- Requirement:
Find the line containing "- program settings: basis" in the records below. Copy exactly that line and each one after it, ending at the line containing "15.83 | 18.52 |", and nothing more.

- Input data:

******************************

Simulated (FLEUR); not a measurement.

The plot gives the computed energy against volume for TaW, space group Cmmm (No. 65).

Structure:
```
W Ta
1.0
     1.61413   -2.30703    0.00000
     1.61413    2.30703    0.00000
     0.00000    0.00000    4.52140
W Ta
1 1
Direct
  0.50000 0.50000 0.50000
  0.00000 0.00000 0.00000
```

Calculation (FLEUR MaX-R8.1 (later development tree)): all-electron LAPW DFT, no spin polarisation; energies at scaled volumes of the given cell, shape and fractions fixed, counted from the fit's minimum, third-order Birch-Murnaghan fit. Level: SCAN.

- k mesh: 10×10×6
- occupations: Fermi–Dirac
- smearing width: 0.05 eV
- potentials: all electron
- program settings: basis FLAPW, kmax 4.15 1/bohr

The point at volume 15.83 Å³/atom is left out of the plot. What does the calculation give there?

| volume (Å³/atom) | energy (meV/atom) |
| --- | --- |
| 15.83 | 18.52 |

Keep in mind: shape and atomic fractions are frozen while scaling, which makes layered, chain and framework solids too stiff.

******************************

- Answer area:
- program settings: basis FLAPW, kmax 4.15 1/bohr

The point at volume 15.83 Å³/atom is left out of the plot. What does the calculation give there?

| volume (Å³/atom) | energy (meV/atom) |
| --- | --- |
| 15.83 | 18.52 |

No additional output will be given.